## Provided material
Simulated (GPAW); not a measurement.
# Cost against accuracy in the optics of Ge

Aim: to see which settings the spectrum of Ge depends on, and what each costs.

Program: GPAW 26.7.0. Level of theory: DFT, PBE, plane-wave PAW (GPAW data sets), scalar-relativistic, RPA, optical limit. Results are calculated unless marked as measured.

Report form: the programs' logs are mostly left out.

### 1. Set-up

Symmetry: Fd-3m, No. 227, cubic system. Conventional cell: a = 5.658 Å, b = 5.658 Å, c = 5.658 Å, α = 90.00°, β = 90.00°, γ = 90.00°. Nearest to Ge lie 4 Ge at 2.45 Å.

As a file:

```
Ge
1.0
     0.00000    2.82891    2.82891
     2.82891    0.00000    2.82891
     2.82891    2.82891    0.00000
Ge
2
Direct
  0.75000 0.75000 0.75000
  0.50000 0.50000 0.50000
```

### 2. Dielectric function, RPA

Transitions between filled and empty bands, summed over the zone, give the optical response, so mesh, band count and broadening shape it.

## Task item
Retype the entries above exactly, but only from the line containing "# Cost against accuracy in the optics of Ge" through the line containing "### 2. Dielectric function, RPA", both included.

## Response box
# Cost against accuracy in the optics of Ge

Aim: to see which settings the spectrum of Ge depends on, and what each costs.

Program: GPAW 26.7.0. Level of theory: DFT, PBE, plane-wave PAW (GPAW data sets), scalar-relativistic, RPA, optical limit. Results are calculated unless marked as measured.

Report form: the programs' logs are mostly left out.

### 1. Set-up

Symmetry: Fd-3m, No. 227, cubic system. Conventional cell: a = 5.658 Å, b = 5.658 Å, c = 5.658 Å, α = 90.00°, β = 90.00°, γ = 90.00°. Nearest to Ge lie 4 Ge at 2.45 Å.

As a file:

```
Ge
1.0
     0.00000    2.82891    2.82891
     2.82891    0.00000    2.82891
     2.82891    2.82891    0.00000
Ge
2
Direct
  0.75000 0.75000 0.75000
  0.50000 0.50000 0.50000
```

### 2. Dielectric function, RPA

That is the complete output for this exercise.